[Supplied information]

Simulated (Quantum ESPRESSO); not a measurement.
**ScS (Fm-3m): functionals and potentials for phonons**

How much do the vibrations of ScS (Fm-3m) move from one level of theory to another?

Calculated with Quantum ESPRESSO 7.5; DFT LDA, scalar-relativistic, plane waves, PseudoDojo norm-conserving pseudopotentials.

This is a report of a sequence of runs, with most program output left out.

[/Supplied information]

**Work order:** Your task is to copy all of the entries exactly.

**Exercise response:**
Simulated (Quantum ESPRESSO); not a measurement.
**ScS (Fm-3m): functionals and potentials for phonons**

How much do the vibrations of ScS (Fm-3m) move from one level of theory to another?

Calculated with Quantum ESPRESSO 7.5; DFT LDA, scalar-relativistic, plane waves, PseudoDojo norm-conserving pseudopotentials.

This is a report of a sequence of runs, with most program output left out.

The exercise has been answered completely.